■ ACTIVITY: All entries below are to be duplicated verbatim.

· · · · · · ·

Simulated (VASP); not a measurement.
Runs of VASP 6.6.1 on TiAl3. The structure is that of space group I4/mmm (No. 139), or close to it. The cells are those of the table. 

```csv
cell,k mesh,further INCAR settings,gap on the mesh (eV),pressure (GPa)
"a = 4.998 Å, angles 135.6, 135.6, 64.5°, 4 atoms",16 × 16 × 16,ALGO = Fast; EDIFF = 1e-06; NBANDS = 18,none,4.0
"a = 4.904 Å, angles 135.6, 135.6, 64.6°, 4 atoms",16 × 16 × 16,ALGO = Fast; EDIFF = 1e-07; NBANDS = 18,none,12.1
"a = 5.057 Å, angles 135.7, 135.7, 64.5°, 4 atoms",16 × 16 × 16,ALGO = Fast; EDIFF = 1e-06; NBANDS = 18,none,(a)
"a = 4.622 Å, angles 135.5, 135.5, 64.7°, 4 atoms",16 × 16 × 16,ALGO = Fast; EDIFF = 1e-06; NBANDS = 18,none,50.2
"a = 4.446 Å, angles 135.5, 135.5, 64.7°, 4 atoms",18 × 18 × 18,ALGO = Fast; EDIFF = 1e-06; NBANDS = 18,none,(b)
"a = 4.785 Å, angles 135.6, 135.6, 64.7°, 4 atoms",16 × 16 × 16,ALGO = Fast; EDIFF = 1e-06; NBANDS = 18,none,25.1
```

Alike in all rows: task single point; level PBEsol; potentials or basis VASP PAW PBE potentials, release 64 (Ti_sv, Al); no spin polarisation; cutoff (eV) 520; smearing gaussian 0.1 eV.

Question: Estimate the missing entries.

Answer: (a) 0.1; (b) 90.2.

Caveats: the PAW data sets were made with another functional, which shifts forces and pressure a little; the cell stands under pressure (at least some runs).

· · · · · · ·

■ EXERCISE RESPONSE:
Simulated (VASP); not a measurement.
Runs of VASP 6.6.1 on TiAl3. The structure is that of space group I4/mmm (No. 139), or close to it. The cells are those of the table. 

```csv
cell,k mesh,further INCAR settings,gap on the mesh (eV),pressure (GPa)
"a = 4.998 Å, angles 135.6, 135.6, 64.5°, 4 atoms",16 × 16 × 16,ALGO = Fast; EDIFF = 1e-06; NBANDS = 18,none,4.0
"a = 4.904 Å, angles 135.6, 135.6, 64.6°, 4 atoms",16 × 16 × 16,ALGO = Fast; EDIFF = 1e-07; NBANDS = 18,none,12.1
"a = 5.057 Å, angles 135.7, 135.7, 64.5°, 4 atoms",16 × 16 × 16,ALGO = Fast; EDIFF = 1e-06; NBANDS = 18,none,(a)
"a = 4.622 Å, angles 135.5, 135.5, 64.7°, 4 atoms",16 × 16 × 16,ALGO = Fast; EDIFF = 1e-06; NBANDS = 18,none,50.2
"a = 4.446 Å, angles 135.5, 135.5, 64.7°, 4 atoms",18 × 18 × 18,ALGO = Fast; EDIFF = 1e-06; NBANDS = 18,none,(b)
"a = 4.785 Å, angles 135.6, 135.6, 64.7°, 4 atoms",16 × 16 × 16,ALGO = Fast; EDIFF = 1e-06; NBANDS = 18,none,25.1
```

Alike in all rows: task single point; level PBEsol; potentials or basis VASP PAW PBE potentials, release 64 (Ti_sv, Al); no spin polarisation; cutoff (eV) 520; smearing gaussian 0.1 eV.

Question: Estimate the missing entries.

Answer: (a) 0.1; (b) 90.2.

Caveats: the PAW data sets were made with another functional, which shifts forces and pressure a little; the cell stands under pressure (at least some runs).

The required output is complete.